--- Data extracts ---
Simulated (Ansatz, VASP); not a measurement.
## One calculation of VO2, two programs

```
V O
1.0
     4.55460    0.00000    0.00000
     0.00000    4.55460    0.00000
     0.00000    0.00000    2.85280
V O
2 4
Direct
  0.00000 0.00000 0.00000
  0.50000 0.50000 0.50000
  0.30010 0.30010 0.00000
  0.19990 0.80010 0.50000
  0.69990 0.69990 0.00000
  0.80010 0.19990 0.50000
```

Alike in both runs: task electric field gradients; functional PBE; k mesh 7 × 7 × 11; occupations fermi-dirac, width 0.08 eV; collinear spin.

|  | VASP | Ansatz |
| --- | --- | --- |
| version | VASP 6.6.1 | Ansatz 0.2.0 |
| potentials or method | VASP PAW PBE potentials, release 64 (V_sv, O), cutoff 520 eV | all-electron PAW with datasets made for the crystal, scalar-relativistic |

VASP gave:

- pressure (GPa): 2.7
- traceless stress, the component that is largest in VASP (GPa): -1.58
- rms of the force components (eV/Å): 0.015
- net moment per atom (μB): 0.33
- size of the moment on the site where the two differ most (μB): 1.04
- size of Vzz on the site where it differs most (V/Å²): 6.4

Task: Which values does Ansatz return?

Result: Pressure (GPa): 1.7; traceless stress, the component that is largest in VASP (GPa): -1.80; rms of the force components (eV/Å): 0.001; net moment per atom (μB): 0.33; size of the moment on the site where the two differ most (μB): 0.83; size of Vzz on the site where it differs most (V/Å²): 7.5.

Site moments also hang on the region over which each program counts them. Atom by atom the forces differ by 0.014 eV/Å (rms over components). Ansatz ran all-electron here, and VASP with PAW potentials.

--- Activity ---
When you repeat the lines, start with the first line of the material and end with the line that contains "Alike in both", keeping both and reproducing each exactly, with nothing added.

--- Task response ---
Simulated (Ansatz, VASP); not a measurement.
## One calculation of VO2, two programs

```
V O
1.0
     4.55460    0.00000    0.00000
     0.00000    4.55460    0.00000
     0.00000    0.00000    2.85280
V O
2 4
Direct
  0.00000 0.00000 0.00000
  0.50000 0.50000 0.50000
  0.30010 0.30010 0.00000
  0.19990 0.80010 0.50000
  0.69990 0.69990 0.00000
  0.80010 0.19990 0.50000
```

Alike in both runs: task electric field gradients; functional PBE; k mesh 7 × 7 × 11; occupations fermi-dirac, width 0.08 eV; collinear spin.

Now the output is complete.